▶ [Work task] Write out exactly the lines from the first line of the records below through the line that contains "Result: It is", and stop there.

▶ [Extracted data]
»»

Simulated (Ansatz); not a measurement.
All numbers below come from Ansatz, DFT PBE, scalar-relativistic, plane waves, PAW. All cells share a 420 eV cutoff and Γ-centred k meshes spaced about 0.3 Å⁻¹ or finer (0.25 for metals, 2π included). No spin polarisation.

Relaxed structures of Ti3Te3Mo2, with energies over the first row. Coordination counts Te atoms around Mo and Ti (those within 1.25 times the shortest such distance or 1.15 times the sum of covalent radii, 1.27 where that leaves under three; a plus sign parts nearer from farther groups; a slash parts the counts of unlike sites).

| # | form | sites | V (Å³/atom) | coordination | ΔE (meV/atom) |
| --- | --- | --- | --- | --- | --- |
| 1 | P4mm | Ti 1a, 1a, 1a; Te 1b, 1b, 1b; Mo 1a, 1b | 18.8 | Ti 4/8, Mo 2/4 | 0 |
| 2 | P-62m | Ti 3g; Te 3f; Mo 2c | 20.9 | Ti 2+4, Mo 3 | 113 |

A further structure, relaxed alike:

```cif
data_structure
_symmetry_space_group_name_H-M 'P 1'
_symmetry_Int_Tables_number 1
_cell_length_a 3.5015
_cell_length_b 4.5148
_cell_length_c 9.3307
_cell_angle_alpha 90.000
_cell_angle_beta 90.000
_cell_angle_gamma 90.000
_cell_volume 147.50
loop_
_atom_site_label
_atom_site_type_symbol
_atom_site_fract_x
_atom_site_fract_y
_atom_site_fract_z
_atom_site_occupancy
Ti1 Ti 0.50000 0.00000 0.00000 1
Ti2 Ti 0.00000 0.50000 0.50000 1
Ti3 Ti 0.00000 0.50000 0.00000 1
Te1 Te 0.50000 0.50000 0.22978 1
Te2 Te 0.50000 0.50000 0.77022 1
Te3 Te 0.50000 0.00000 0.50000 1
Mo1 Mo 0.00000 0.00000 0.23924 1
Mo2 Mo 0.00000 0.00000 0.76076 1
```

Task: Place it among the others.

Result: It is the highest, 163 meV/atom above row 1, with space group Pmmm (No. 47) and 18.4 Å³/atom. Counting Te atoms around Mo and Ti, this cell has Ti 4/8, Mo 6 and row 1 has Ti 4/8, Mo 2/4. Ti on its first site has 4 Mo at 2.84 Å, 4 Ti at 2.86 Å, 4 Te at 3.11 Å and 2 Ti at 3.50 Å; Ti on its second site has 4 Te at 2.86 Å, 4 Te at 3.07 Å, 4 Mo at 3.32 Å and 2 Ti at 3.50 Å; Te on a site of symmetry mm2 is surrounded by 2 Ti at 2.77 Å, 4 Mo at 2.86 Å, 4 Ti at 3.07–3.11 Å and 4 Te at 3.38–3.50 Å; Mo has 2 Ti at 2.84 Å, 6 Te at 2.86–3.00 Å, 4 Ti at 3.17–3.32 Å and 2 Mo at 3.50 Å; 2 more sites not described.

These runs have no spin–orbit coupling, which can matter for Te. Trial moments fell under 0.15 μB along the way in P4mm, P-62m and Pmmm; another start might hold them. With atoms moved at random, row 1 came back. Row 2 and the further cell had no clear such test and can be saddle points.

««

▶ [Answer box]
Simulated (Ansatz); not a measurement.
All numbers below come from Ansatz, DFT PBE, scalar-relativistic, plane waves, PAW. All cells share a 420 eV cutoff and Γ-centred k meshes spaced about 0.3 Å⁻¹ or finer (0.25 for metals, 2π included). No spin polarisation.

Relaxed structures of Ti3Te3Mo2, with energies over the first row. Coordination counts Te atoms around Mo and Ti (those within 1.25 times the shortest such distance or 1.15 times the sum of covalent radii, 1.27 where that leaves under three; a plus sign parts nearer from farther groups; a slash parts the counts of unlike sites).

| # | form | sites | V (Å³/atom) | coordination | ΔE (meV/atom) |
| --- | --- | --- | --- | --- | --- |
| 1 | P4mm | Ti 1a, 1a, 1a; Te 1b, 1b, 1b; Mo 1a, 1b | 18.8 | Ti 4/8, Mo 2/4 | 0 |
| 2 | P-62m | Ti 3g; Te 3f; Mo 2c | 20.9 | Ti 2+4, Mo 3 | 113 |

A further structure, relaxed alike:

```cif
data_structure
_symmetry_space_group_name_H-M 'P 1'
_symmetry_Int_Tables_number 1
_cell_length_a 3.5015
_cell_length_b 4.5148
_cell_length_c 9.3307
_cell_angle_alpha 90.000
_cell_angle_beta 90.000
_cell_angle_gamma 90.000
_cell_volume 147.50
loop_
_atom_site_label
_atom_site_type_symbol
_atom_site_fract_x
_atom_site_fract_y
_atom_site_fract_z
_atom_site_occupancy
Ti1 Ti 0.50000 0.00000 0.00000 1
Ti2 Ti 0.00000 0.50000 0.50000 1
Ti3 Ti 0.00000 0.50000 0.00000 1
Te1 Te 0.50000 0.50000 0.22978 1
Te2 Te 0.50000 0.50000 0.77022 1
Te3 Te 0.50000 0.00000 0.50000 1
Mo1 Mo 0.00000 0.00000 0.23924 1
Mo2 Mo 0.00000 0.00000 0.76076 1
```

Task: Place it among the others.

Result: It is the highest, 163 meV/atom above row 1, with space group Pmmm (No. 47) and 18.4 Å³/atom. Counting Te atoms around Mo and Ti, this cell has Ti 4/8, Mo 6 and row 1 has Ti 4/8, Mo 2/4. Ti on its first site has 4 Mo at 2.84 Å, 4 Ti at 2.86 Å, 4 Te at 3.11 Å and 2 Ti at 3.50 Å; Ti on its second site has 4 Te at 2.86 Å, 4 Te at 3.07 Å, 4 Mo at 3.32 Å and 2 Ti at 3.50 Å; Te on a site of symmetry mm2 is surrounded by 2 Ti at 2.77 Å, 4 Mo at 2.86 Å, 4 Ti at 3.07–3.11 Å and 4 Te at 3.38–3.50 Å; Mo has 2 Ti at 2.84 Å, 6 Te at 2.86–3.00 Å, 4 Ti at 3.17–3.32 Å and 2 Mo at 3.50 Å; 2 more sites not described.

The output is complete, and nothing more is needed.